__ASSIGNMENT__. Retype the material below, keeping each line identical.

Segment Open

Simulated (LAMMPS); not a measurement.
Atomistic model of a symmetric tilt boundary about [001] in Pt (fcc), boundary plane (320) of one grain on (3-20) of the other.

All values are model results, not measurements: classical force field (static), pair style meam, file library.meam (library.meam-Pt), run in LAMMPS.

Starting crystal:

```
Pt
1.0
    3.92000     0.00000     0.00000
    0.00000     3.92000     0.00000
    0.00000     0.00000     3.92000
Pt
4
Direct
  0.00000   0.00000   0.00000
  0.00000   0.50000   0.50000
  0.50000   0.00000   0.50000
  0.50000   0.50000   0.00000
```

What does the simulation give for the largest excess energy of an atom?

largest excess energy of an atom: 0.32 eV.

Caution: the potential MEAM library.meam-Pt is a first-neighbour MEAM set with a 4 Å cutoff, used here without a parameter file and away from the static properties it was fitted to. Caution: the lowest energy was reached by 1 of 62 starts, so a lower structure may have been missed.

Segment Closed

__EXERCISE OUTPUT__.
Simulated (LAMMPS); not a measurement.
Atomistic model of a symmetric tilt boundary about [001] in Pt (fcc), boundary plane (320) of one grain on (3-20) of the other.

All values are model results, not measurements: classical force field (static), pair style meam, file library.meam (library.meam-Pt), run in LAMMPS.

Starting crystal:

```
Pt
1.0
    3.92000     0.00000     0.00000
    0.00000     3.92000     0.00000
    0.00000     0.00000     3.92000
Pt
4
Direct
  0.00000   0.00000   0.00000
  0.00000   0.50000   0.50000
  0.50000   0.00000   0.50000
  0.50000   0.50000   0.00000
```

What does the simulation give for the largest excess energy of an atom?

largest excess energy of an atom: 0.32 eV.

Caution: the potential MEAM library.meam-Pt is a first-neighbour MEAM set with a 4 Å cutoff, used here without a parameter file and away from the static properties it was fitted to. Caution: the lowest energy was reached by 1 of 62 starts, so a lower structure may have been missed.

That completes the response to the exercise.